──────── Recorded data

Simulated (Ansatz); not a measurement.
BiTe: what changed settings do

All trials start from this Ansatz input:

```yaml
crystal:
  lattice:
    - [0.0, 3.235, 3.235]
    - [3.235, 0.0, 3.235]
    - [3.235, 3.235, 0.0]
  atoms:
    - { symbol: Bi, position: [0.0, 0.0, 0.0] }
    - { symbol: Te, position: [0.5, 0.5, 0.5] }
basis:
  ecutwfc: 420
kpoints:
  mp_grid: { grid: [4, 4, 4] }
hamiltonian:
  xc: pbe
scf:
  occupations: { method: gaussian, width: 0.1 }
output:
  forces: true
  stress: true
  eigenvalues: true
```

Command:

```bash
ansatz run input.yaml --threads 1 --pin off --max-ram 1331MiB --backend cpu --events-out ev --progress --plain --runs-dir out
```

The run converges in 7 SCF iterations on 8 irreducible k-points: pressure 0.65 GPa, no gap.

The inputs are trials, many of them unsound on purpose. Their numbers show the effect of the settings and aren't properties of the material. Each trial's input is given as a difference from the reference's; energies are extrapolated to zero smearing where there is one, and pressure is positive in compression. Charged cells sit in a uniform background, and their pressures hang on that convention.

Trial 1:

────────────────

▶ _Work item_:
Write out the data once more, word for word.

▶ _Written answer_:
Simulated (Ansatz); not a measurement.
BiTe: what changed settings do

All trials start from this Ansatz input:

```yaml
crystal:
  lattice:
    - [0.0, 3.235, 3.235]
    - [3.235, 0.0, 3.235]
    - [3.235, 3.235, 0.0]
  atoms:
    - { symbol: Bi, position: [0.0, 0.0, 0.0] }
    - { symbol: Te, position: [0.5, 0.5, 0.5] }
basis:
  ecutwfc: 420
kpoints:
  mp_grid: { grid: [4, 4, 4] }
hamiltonian:
  xc: pbe
scf:
  occupations: { method: gaussian, width: 0.1 }
output:
  forces: true
  stress: true
  eigenvalues: true
```

Command:

```bash
ansatz run input.yaml --threads 1 --pin off --max-ram 1331MiB --backend cpu --events-out ev --progress --plain --runs-dir out
```

The run converges in 7 SCF iterations on 8 irreducible k-points: pressure 0.65 GPa, no gap.

The inputs are trials, many of them unsound on purpose. Their numbers show the effect of the settings and aren't properties of the material. Each trial's input is given as a difference from the reference's; energies are extrapolated to zero smearing where there is one, and pressure is positive in compression. Charged cells sit in a uniform background, and their pressures hang on that convention.

Trial 1:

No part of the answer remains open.